▸ **Work request**:
Up to and including the line with "# Transport through", copy the records below exactly from their first line.

▸ **Dataset excerpts**:
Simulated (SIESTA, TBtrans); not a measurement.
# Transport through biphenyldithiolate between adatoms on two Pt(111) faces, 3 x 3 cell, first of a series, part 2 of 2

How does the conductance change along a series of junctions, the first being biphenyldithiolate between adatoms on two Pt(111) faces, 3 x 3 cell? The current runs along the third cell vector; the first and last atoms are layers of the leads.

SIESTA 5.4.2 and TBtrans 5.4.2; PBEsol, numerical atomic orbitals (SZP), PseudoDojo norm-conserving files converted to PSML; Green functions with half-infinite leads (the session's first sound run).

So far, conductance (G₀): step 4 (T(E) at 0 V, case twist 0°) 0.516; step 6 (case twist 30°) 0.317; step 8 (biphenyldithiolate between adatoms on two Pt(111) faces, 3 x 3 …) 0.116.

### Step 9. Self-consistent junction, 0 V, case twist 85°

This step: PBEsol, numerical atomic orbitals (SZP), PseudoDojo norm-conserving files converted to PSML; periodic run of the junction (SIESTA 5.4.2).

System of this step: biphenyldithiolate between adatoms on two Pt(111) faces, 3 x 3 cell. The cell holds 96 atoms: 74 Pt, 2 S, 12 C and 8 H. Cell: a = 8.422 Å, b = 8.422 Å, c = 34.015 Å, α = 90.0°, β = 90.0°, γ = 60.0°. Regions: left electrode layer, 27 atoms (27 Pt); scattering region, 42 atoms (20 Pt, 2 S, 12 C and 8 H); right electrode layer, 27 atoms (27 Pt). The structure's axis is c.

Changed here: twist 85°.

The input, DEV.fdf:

▸ **Exercise output**:
Simulated (SIESTA, TBtrans); not a measurement.
# Transport through biphenyldithiolate between adatoms on two Pt(111) faces, 3 x 3 cell, first of a series, part 2 of 2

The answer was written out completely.